=== Records provided ===

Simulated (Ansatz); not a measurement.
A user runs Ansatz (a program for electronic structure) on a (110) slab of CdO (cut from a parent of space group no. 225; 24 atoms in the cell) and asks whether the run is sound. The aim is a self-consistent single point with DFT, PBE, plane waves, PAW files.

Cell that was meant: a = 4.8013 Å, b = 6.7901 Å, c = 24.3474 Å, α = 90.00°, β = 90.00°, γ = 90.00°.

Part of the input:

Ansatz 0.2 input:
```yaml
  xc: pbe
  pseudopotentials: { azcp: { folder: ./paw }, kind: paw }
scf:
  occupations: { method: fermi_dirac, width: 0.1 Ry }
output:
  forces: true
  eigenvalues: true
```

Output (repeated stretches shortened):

===

=== Work instruction ===
Repeat the listing above exactly, keeping every word as it stands.

=== Expected answer ===
Simulated (Ansatz); not a measurement.
A user runs Ansatz (a program for electronic structure) on a (110) slab of CdO (cut from a parent of space group no. 225; 24 atoms in the cell) and asks whether the run is sound. The aim is a self-consistent single point with DFT, PBE, plane waves, PAW files.

Cell that was meant: a = 4.8013 Å, b = 6.7901 Å, c = 24.3474 Å, α = 90.00°, β = 90.00°, γ = 90.00°.

Part of the input:

Ansatz 0.2 input:
```yaml
  xc: pbe
  pseudopotentials: { azcp: { folder: ./paw }, kind: paw }
scf:
  occupations: { method: fermi_dirac, width: 0.1 Ry }
output:
  forces: true
  eigenvalues: true
```

Output (repeated stretches shortened):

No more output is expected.